§ **DATA EXTRACT**:
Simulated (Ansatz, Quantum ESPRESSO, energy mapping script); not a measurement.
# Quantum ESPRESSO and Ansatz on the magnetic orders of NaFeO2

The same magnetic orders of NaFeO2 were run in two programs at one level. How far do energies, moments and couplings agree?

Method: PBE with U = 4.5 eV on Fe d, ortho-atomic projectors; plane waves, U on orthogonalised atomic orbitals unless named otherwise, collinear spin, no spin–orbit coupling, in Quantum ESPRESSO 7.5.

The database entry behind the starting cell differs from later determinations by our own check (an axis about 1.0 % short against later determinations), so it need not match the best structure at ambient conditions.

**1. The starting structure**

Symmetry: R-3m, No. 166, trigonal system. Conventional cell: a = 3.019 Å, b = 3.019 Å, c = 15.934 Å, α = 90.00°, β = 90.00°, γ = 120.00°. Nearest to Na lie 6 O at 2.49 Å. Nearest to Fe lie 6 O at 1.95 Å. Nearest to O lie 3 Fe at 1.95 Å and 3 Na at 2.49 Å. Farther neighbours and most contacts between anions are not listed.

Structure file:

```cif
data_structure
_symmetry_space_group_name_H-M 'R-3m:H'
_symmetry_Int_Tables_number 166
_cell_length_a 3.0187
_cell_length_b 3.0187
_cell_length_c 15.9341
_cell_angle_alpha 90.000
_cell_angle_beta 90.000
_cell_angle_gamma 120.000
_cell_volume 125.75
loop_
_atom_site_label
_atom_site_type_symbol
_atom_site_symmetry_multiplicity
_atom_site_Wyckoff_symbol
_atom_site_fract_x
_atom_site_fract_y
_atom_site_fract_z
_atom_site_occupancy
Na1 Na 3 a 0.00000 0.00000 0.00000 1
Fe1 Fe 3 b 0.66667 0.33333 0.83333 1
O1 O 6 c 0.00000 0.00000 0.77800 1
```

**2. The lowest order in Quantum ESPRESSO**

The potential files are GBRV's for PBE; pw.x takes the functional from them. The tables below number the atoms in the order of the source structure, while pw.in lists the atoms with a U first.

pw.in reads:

§ **EXERCISE**:
Working from the data above, extract solely the lines from the one containing "Symmetry: R-3m, No." through the one containing "The potential files", exactly as they appear, both included.

§ **TASK RESULT**:
Symmetry: R-3m, No. 166, trigonal system. Conventional cell: a = 3.019 Å, b = 3.019 Å, c = 15.934 Å, α = 90.00°, β = 90.00°, γ = 120.00°. Nearest to Na lie 6 O at 2.49 Å. Nearest to Fe lie 6 O at 1.95 Å. Nearest to O lie 3 Fe at 1.95 Å and 3 Na at 2.49 Å. Farther neighbours and most contacts between anions are not listed.

Structure file:

```cif
data_structure
_symmetry_space_group_name_H-M 'R-3m:H'
_symmetry_Int_Tables_number 166
_cell_length_a 3.0187
_cell_length_b 3.0187
_cell_length_c 15.9341
_cell_angle_alpha 90.000
_cell_angle_beta 90.000
_cell_angle_gamma 120.000
_cell_volume 125.75
loop_
_atom_site_label
_atom_site_type_symbol
_atom_site_symmetry_multiplicity
_atom_site_Wyckoff_symbol
_atom_site_fract_x
_atom_site_fract_y
_atom_site_fract_z
_atom_site_occupancy
Na1 Na 3 a 0.00000 0.00000 0.00000 1
Fe1 Fe 3 b 0.66667 0.33333 0.83333 1
O1 O 6 c 0.00000 0.00000 0.77800 1
```

**2. The lowest order in Quantum ESPRESSO**

The potential files are GBRV's for PBE; pw.x takes the functional from them. The tables below number the atoms in the order of the source structure, while pw.in lists the atoms with a U first.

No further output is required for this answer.